Action item: Output the full listing that appears below, exactly as it is presented.

Provided material:
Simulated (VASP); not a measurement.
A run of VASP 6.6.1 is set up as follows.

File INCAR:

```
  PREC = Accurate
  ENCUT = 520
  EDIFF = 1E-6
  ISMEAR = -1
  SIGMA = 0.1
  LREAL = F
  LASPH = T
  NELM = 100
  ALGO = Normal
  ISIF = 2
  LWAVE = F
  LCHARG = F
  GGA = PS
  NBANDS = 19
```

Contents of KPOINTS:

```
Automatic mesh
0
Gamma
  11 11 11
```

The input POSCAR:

Answer box:
Simulated (VASP); not a measurement.
A run of VASP 6.6.1 is set up as follows.

File INCAR:

```
  PREC = Accurate
  ENCUT = 520
  EDIFF = 1E-6
  ISMEAR = -1
  SIGMA = 0.1
  LREAL = F
  LASPH = T
  NELM = 100
  ALGO = Normal
  ISIF = 2
  LWAVE = F
  LCHARG = F
  GGA = PS
  NBANDS = 19
```

Contents of KPOINTS:

```
Automatic mesh
0
Gamma
  11 11 11
```

The input POSCAR:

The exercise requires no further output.